● **Activity**: Give again only those lines from the start of the entries through the line holding "Feed: 1 mol", leaving them as they are.

*** Data Section Begins ***

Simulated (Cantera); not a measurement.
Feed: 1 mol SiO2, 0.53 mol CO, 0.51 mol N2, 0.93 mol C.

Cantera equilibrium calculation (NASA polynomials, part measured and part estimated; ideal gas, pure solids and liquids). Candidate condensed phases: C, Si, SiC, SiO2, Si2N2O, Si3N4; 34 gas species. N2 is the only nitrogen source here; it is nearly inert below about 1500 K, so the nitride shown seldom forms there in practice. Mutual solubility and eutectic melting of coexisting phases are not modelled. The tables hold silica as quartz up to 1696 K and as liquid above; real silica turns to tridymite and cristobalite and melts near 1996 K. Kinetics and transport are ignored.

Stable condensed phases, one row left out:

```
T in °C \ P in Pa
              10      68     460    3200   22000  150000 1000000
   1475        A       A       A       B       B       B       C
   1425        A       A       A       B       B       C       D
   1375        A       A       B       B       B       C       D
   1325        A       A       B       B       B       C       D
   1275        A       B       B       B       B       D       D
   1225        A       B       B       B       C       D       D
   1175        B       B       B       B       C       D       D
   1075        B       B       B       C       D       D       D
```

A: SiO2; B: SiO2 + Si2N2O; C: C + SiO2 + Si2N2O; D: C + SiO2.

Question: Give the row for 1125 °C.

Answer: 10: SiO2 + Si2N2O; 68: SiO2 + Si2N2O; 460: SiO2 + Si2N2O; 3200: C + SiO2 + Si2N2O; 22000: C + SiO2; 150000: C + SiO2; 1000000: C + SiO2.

*** Data Section Ends ***

● **Response box**:
Simulated (Cantera); not a measurement.
Feed: 1 mol SiO2, 0.53 mol CO, 0.51 mol N2, 0.93 mol C.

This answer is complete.